Given data below:

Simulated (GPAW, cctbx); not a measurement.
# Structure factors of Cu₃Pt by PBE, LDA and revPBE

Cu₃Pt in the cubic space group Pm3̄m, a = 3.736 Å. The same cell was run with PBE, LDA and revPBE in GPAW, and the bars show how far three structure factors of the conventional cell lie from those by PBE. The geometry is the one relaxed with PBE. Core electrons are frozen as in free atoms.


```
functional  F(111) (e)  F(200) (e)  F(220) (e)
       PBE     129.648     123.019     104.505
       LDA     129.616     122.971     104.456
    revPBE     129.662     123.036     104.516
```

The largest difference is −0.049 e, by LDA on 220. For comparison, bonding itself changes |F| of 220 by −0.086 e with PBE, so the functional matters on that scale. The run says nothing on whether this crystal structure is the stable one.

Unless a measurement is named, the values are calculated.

End of Given data.

_Action item_.
Repeat the whole listing verbatim.

_Exercise output_.
Simulated (GPAW, cctbx); not a measurement.
# Structure factors of Cu₃Pt by PBE, LDA and revPBE

Cu₃Pt in the cubic space group Pm3̄m, a = 3.736 Å. The same cell was run with PBE, LDA and revPBE in GPAW, and the bars show how far three structure factors of the conventional cell lie from those by PBE. The geometry is the one relaxed with PBE. Core electrons are frozen as in free atoms.


```
functional  F(111) (e)  F(200) (e)  F(220) (e)
       PBE     129.648     123.019     104.505
       LDA     129.616     122.971     104.456
    revPBE     129.662     123.036     104.516
```

The largest difference is −0.049 e, by LDA on 220. For comparison, bonding itself changes |F| of 220 by −0.086 e with PBE, so the functional matters on that scale. The run says nothing on whether this crystal structure is the stable one.

Unless a measurement is named, the values are calculated.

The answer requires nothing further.